- **Work instruction**
Repeat only the lines below from the one containing "Frames of a" through the one containing "Case: tetragonal zirconia", inclusive, exactly as written.

- **Excerpted data**
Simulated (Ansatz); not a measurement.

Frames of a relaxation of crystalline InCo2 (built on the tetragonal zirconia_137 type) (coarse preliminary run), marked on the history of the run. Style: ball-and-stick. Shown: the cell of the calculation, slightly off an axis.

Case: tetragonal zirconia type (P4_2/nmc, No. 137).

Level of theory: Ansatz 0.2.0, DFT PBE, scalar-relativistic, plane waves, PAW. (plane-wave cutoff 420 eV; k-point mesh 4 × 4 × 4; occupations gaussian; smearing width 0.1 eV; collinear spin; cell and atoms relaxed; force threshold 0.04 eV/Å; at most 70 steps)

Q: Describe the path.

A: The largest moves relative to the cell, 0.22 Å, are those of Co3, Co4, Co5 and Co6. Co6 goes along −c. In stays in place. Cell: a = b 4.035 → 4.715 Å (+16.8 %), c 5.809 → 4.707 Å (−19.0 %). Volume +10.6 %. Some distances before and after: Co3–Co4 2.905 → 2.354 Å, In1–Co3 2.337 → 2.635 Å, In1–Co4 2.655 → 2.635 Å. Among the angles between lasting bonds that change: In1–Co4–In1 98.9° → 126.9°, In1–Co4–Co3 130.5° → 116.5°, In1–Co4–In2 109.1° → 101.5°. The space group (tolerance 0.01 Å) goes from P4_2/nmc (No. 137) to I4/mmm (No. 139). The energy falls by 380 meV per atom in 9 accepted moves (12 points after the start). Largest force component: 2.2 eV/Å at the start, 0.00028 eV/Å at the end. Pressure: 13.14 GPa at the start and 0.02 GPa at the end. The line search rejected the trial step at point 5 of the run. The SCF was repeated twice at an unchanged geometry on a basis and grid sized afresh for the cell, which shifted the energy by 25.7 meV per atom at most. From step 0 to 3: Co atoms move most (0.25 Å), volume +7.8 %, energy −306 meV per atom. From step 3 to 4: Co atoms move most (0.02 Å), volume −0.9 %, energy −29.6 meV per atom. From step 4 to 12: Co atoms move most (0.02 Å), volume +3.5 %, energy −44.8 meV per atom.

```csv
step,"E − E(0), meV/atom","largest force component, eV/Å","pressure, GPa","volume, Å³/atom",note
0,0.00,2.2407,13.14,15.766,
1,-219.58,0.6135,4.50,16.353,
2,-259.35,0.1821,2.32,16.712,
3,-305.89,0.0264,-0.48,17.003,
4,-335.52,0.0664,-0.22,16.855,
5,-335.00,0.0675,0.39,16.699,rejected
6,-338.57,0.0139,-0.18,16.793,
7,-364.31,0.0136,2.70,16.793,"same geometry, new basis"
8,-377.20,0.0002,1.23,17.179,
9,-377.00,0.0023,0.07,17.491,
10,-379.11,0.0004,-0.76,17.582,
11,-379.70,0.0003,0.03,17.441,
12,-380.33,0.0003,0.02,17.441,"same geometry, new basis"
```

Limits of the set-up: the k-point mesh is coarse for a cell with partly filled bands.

- **Task solution**
Frames of a relaxation of crystalline InCo2 (built on the tetragonal zirconia_137 type) (coarse preliminary run), marked on the history of the run. Style: ball-and-stick. Shown: the cell of the calculation, slightly off an axis.

Case: tetragonal zirconia type (P4_2/nmc, No. 137).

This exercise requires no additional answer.